**WORK ORDER**
The records follow. Give them all back exactly.

══ DATASET ══

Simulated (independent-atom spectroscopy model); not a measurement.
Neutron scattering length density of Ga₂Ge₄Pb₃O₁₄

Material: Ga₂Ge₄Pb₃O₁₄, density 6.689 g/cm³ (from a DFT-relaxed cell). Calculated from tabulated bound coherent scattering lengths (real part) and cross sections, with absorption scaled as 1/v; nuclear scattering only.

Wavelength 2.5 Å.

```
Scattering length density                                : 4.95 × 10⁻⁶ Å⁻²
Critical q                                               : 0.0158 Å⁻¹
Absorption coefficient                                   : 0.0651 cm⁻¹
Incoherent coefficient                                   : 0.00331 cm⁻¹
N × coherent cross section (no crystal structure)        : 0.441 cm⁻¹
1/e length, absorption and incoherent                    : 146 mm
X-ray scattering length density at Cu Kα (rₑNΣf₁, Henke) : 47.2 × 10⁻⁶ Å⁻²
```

═══

**ANSWER BOX**
Simulated (independent-atom spectroscopy model); not a measurement.
Neutron scattering length density of Ga₂Ge₄Pb₃O₁₄

Material: Ga₂Ge₄Pb₃O₁₄, density 6.689 g/cm³ (from a DFT-relaxed cell). Calculated from tabulated bound coherent scattering lengths (real part) and cross sections, with absorption scaled as 1/v; nuclear scattering only.

Wavelength 2.5 Å.

```
Scattering length density                                : 4.95 × 10⁻⁶ Å⁻²
Critical q                                               : 0.0158 Å⁻¹
Absorption coefficient                                   : 0.0651 cm⁻¹
Incoherent coefficient                                   : 0.00331 cm⁻¹
N × coherent cross section (no crystal structure)        : 0.441 cm⁻¹
1/e length, absorption and incoherent                    : 146 mm
X-ray scattering length density at Cu Kα (rₑNΣf₁, Henke) : 47.2 × 10⁻⁶ Å⁻²
```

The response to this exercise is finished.